### [Records supplied]
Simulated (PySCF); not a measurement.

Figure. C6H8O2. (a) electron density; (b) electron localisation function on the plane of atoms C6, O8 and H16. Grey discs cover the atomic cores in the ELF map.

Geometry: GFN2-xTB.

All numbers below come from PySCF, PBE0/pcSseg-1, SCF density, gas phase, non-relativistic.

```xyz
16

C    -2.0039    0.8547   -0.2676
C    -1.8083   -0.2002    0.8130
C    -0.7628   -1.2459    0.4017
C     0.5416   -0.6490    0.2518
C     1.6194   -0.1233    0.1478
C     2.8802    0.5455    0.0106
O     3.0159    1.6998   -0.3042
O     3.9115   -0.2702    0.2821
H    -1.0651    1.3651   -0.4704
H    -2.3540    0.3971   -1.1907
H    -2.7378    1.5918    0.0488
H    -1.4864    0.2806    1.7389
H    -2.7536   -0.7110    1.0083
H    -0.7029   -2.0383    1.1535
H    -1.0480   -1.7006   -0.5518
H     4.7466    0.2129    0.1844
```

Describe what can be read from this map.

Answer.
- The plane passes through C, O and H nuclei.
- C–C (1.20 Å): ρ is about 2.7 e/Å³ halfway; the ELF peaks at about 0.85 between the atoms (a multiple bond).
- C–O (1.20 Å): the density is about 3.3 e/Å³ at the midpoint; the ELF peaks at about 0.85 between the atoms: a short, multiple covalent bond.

### [Brief]
Nothing in the data above should change. Please copy it all.

### [Exercise result]
Simulated (PySCF); not a measurement.

Figure. C6H8O2. (a) electron density; (b) electron localisation function on the plane of atoms C6, O8 and H16. Grey discs cover the atomic cores in the ELF map.

Geometry: GFN2-xTB.

All numbers below come from PySCF, PBE0/pcSseg-1, SCF density, gas phase, non-relativistic.

```xyz
16

C    -2.0039    0.8547   -0.2676
C    -1.8083   -0.2002    0.8130
C    -0.7628   -1.2459    0.4017
C     0.5416   -0.6490    0.2518
C     1.6194   -0.1233    0.1478
C     2.8802    0.5455    0.0106
O     3.0159    1.6998   -0.3042
O     3.9115   -0.2702    0.2821
H    -1.0651    1.3651   -0.4704
H    -2.3540    0.3971   -1.1907
H    -2.7378    1.5918    0.0488
H    -1.4864    0.2806    1.7389
H    -2.7536   -0.7110    1.0083
H    -0.7029   -2.0383    1.1535
H    -1.0480   -1.7006   -0.5518
H     4.7466    0.2129    0.1844
```

Describe what can be read from this map.

Answer.
- The plane passes through C, O and H nuclei.
- C–C (1.20 Å): ρ is about 2.7 e/Å³ halfway; the ELF peaks at about 0.85 between the atoms (a multiple bond).
- C–O (1.20 Å): the density is about 3.3 e/Å³ at the midpoint; the ELF peaks at about 0.85 between the atoms: a short, multiple covalent bond.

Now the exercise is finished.